• **Supplied data**
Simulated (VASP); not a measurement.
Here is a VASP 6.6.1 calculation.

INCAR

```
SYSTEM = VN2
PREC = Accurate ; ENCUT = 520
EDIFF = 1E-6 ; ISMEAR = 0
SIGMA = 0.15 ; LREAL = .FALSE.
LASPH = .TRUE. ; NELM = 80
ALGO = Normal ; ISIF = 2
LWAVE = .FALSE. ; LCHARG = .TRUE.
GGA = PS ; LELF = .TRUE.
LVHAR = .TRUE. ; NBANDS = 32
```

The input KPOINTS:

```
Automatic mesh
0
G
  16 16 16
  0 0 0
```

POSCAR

• **Activity**
Please restate every line of the records exactly.

• **Exercise answer**
Simulated (VASP); not a measurement.
Here is a VASP 6.6.1 calculation.

INCAR

```
SYSTEM = VN2
PREC = Accurate ; ENCUT = 520
EDIFF = 1E-6 ; ISMEAR = 0
SIGMA = 0.15 ; LREAL = .FALSE.
LASPH = .TRUE. ; NELM = 80
ALGO = Normal ; ISIF = 2
LWAVE = .FALSE. ; LCHARG = .TRUE.
GGA = PS ; LELF = .TRUE.
LVHAR = .TRUE. ; NBANDS = 32
```

The input KPOINTS:

```
Automatic mesh
0
G
  16 16 16
  0 0 0
```

POSCAR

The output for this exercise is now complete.